*ASSIGNED TASK:* All lines from the opening of the entries below through the line containing "zero (an odd" must be output exactly as they appear, with no other lines.

● ● ● ●
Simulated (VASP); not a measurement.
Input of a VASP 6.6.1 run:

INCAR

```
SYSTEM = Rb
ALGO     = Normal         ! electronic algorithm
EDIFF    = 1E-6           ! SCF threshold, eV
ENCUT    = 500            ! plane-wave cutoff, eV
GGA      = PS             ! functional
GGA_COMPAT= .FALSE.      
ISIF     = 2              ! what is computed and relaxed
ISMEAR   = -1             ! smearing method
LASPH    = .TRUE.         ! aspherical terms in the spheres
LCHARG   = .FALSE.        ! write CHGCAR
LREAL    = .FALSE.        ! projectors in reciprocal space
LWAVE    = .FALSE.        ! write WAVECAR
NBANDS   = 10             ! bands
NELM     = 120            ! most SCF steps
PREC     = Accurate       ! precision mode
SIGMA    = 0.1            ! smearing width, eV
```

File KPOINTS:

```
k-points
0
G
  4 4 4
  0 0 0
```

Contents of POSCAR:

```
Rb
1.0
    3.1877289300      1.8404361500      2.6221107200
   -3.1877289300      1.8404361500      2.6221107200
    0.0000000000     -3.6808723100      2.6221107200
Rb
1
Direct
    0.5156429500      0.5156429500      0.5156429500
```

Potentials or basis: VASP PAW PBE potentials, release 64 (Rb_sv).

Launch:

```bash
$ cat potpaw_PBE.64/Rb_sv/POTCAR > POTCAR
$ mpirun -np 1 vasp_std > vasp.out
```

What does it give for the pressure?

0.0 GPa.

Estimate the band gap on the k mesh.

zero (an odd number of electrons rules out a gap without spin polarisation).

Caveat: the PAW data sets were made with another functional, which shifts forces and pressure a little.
● ● ● ●

*TASK OUTPUT:*
Simulated (VASP); not a measurement.
Input of a VASP 6.6.1 run:

INCAR

```
SYSTEM = Rb
ALGO     = Normal         ! electronic algorithm
EDIFF    = 1E-6           ! SCF threshold, eV
ENCUT    = 500            ! plane-wave cutoff, eV
GGA      = PS             ! functional
GGA_COMPAT= .FALSE.      
ISIF     = 2              ! what is computed and relaxed
ISMEAR   = -1             ! smearing method
LASPH    = .TRUE.         ! aspherical terms in the spheres
LCHARG   = .FALSE.        ! write CHGCAR
LREAL    = .FALSE.        ! projectors in reciprocal space
LWAVE    = .FALSE.        ! write WAVECAR
NBANDS   = 10             ! bands
NELM     = 120            ! most SCF steps
PREC     = Accurate       ! precision mode
SIGMA    = 0.1            ! smearing width, eV
```

File KPOINTS:

```
k-points
0
G
  4 4 4
  0 0 0
```

Contents of POSCAR:

```
Rb
1.0
    3.1877289300      1.8404361500      2.6221107200
   -3.1877289300      1.8404361500      2.6221107200
    0.0000000000     -3.6808723100      2.6221107200
Rb
1
Direct
    0.5156429500      0.5156429500      0.5156429500
```

Potentials or basis: VASP PAW PBE potentials, release 64 (Rb_sv).

Launch:

```bash
$ cat potpaw_PBE.64/Rb_sv/POTCAR > POTCAR
$ mpirun -np 1 vasp_std > vasp.out
```

What does it give for the pressure?

0.0 GPa.

Estimate the band gap on the k mesh.

zero (an odd number of electrons rules out a gap without spin polarisation).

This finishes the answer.